Supplied records section start

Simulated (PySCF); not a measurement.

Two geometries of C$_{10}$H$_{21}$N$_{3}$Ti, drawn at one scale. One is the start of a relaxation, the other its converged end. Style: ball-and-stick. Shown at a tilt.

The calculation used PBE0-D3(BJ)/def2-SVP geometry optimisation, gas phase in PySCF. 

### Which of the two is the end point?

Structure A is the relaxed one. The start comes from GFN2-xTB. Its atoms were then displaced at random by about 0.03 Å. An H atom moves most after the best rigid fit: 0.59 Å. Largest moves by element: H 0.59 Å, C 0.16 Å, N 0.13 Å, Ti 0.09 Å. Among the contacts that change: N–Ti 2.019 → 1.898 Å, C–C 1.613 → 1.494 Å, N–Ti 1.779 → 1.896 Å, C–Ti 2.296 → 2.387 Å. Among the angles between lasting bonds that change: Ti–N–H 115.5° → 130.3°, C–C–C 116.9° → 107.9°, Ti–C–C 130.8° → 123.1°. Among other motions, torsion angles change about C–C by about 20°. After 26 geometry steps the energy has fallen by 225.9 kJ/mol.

Supplied records section end

Work instruction: Output all lines from the beginning of the data up to the line holding "### Which of the two is the end point?", that line included, exactly as written.

Task output:
Simulated (PySCF); not a measurement.

Two geometries of C$_{10}$H$_{21}$N$_{3}$Ti, drawn at one scale. One is the start of a relaxation, the other its converged end. Style: ball-and-stick. Shown at a tilt.

The calculation used PBE0-D3(BJ)/def2-SVP geometry optimisation, gas phase in PySCF. 

### Which of the two is the end point?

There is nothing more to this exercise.